▶ **Given data**
--

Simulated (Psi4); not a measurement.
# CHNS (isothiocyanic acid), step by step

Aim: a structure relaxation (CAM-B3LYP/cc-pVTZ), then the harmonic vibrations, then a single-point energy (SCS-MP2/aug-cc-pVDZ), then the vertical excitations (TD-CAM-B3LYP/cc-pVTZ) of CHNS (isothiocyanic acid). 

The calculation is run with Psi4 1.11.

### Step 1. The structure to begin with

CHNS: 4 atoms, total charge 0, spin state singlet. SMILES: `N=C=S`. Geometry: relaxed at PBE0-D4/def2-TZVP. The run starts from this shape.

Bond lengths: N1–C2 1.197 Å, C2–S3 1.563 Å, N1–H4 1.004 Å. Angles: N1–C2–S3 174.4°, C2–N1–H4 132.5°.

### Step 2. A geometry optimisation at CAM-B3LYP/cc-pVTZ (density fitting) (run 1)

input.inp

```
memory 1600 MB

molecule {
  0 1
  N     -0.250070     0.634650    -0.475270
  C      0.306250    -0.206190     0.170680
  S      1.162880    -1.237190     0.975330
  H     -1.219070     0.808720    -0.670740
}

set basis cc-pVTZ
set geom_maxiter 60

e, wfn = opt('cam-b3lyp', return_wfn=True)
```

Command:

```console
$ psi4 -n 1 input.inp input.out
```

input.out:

--

▶ **Work request**
Copy the records above faithfully. Begin at their first line, end at the line containing "### Step 1. The structure to begin with", and include nothing else.

▶ **Response box**
Simulated (Psi4); not a measurement.
# CHNS (isothiocyanic acid), step by step

Aim: a structure relaxation (CAM-B3LYP/cc-pVTZ), then the harmonic vibrations, then a single-point energy (SCS-MP2/aug-cc-pVDZ), then the vertical excitations (TD-CAM-B3LYP/cc-pVTZ) of CHNS (isothiocyanic acid). 

The calculation is run with Psi4 1.11.

### Step 1. The structure to begin with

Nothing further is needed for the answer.